Work request: Print exactly those lines that run from the beginning of the data to the line bearing "Estimate the wall time of this run.", inclusive.

The data:
<<<<

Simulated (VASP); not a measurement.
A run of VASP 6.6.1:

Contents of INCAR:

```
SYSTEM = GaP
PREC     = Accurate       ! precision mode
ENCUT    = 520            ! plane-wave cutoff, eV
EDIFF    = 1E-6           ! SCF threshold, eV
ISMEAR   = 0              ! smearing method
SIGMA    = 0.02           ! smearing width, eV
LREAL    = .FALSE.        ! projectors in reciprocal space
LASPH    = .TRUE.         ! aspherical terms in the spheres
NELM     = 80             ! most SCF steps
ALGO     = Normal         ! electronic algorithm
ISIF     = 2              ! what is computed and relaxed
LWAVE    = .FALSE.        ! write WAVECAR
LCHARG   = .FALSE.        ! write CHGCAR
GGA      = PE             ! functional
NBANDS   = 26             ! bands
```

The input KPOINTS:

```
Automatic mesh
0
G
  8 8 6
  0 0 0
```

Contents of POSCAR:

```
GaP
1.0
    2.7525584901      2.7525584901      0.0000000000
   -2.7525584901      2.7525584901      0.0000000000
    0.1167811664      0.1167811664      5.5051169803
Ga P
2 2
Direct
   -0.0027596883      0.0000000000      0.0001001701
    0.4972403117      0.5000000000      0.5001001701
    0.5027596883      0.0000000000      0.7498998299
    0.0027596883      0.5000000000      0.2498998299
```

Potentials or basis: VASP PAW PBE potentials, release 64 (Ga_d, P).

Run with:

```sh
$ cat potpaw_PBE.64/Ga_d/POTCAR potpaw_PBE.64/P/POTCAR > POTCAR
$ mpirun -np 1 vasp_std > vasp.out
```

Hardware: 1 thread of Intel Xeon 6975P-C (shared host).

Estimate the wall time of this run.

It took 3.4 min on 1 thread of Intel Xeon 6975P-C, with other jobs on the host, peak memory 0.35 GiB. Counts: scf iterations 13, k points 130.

>>>>

Expected answer:
Simulated (VASP); not a measurement.
A run of VASP 6.6.1:

Contents of INCAR:

```
SYSTEM = GaP
PREC     = Accurate       ! precision mode
ENCUT    = 520            ! plane-wave cutoff, eV
EDIFF    = 1E-6           ! SCF threshold, eV
ISMEAR   = 0              ! smearing method
SIGMA    = 0.02           ! smearing width, eV
LREAL    = .FALSE.        ! projectors in reciprocal space
LASPH    = .TRUE.         ! aspherical terms in the spheres
NELM     = 80             ! most SCF steps
ALGO     = Normal         ! electronic algorithm
ISIF     = 2              ! what is computed and relaxed
LWAVE    = .FALSE.        ! write WAVECAR
LCHARG   = .FALSE.        ! write CHGCAR
GGA      = PE             ! functional
NBANDS   = 26             ! bands
```

The input KPOINTS:

```
Automatic mesh
0
G
  8 8 6
  0 0 0
```

Contents of POSCAR:

```
GaP
1.0
    2.7525584901      2.7525584901      0.0000000000
   -2.7525584901      2.7525584901      0.0000000000
    0.1167811664      0.1167811664      5.5051169803
Ga P
2 2
Direct
   -0.0027596883      0.0000000000      0.0001001701
    0.4972403117      0.5000000000      0.5001001701
    0.5027596883      0.0000000000      0.7498998299
    0.0027596883      0.5000000000      0.2498998299
```

Potentials or basis: VASP PAW PBE potentials, release 64 (Ga_d, P).

Run with:

```sh
$ cat potpaw_PBE.64/Ga_d/POTCAR potpaw_PBE.64/P/POTCAR > POTCAR
$ mpirun -np 1 vasp_std > vasp.out
```

Hardware: 1 thread of Intel Xeon 6975P-C (shared host).

Estimate the wall time of this run.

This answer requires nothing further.